■ Given entries
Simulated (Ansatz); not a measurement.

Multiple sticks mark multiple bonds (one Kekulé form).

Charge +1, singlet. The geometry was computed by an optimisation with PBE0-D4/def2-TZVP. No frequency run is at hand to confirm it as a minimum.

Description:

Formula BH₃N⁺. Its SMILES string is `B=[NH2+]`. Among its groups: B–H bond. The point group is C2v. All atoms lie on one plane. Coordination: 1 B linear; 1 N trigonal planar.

■ Brief
Every line from the top of the material through the line containing "Charge +1, singlet." must be transcribed exactly, and no other line may appear.

■ Worked solution
Simulated (Ansatz); not a measurement.

Multiple sticks mark multiple bonds (one Kekulé form).

Charge +1, singlet. The geometry was computed by an optimisation with PBE0-D4/def2-TZVP. No frequency run is at hand to confirm it as a minimum.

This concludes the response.